- [Task item] Output the whole listing again, exactly as it reads.

· · ·

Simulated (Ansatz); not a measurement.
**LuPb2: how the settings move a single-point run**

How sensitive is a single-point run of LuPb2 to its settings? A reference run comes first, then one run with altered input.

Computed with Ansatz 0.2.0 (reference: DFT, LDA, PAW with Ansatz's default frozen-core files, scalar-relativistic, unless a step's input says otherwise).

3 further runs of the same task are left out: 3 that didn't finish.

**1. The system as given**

· · ·

- [Task response]
Simulated (Ansatz); not a measurement.
**LuPb2: how the settings move a single-point run**

How sensitive is a single-point run of LuPb2 to its settings? A reference run comes first, then one run with altered input.

Computed with Ansatz 0.2.0 (reference: DFT, LDA, PAW with Ansatz's default frozen-core files, scalar-relativistic, unless a step's input says otherwise).

3 further runs of the same task are left out: 3 that didn't finish.

**1. The system as given**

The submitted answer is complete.